> PROVIDED RECORDS:
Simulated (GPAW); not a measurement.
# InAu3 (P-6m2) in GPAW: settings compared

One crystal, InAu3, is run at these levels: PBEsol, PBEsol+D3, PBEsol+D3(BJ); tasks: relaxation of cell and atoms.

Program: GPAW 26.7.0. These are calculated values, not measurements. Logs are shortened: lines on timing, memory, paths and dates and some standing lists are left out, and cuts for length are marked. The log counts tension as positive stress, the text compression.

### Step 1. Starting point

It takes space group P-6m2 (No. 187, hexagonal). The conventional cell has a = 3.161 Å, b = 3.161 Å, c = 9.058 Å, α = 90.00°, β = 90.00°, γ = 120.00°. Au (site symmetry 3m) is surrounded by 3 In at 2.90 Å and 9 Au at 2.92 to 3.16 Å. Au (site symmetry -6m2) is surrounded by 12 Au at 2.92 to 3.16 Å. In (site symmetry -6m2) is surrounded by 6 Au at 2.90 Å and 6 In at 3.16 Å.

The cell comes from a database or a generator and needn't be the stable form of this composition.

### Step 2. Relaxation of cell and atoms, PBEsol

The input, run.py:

> ASSIGNED TASK: Go through the listing and write out each line exactly.

> EXERCISE OUTPUT:
Simulated (GPAW); not a measurement.
# InAu3 (P-6m2) in GPAW: settings compared

One crystal, InAu3, is run at these levels: PBEsol, PBEsol+D3, PBEsol+D3(BJ); tasks: relaxation of cell and atoms.

Program: GPAW 26.7.0. These are calculated values, not measurements. Logs are shortened: lines on timing, memory, paths and dates and some standing lists are left out, and cuts for length are marked. The log counts tension as positive stress, the text compression.

### Step 1. Starting point

It takes space group P-6m2 (No. 187, hexagonal). The conventional cell has a = 3.161 Å, b = 3.161 Å, c = 9.058 Å, α = 90.00°, β = 90.00°, γ = 120.00°. Au (site symmetry 3m) is surrounded by 3 In at 2.90 Å and 9 Au at 2.92 to 3.16 Å. Au (site symmetry -6m2) is surrounded by 12 Au at 2.92 to 3.16 Å. In (site symmetry -6m2) is surrounded by 6 Au at 2.90 Å and 6 In at 3.16 Å.

The cell comes from a database or a generator and needn't be the stable form of this composition.

### Step 2. Relaxation of cell and atoms, PBEsol

The input, run.py:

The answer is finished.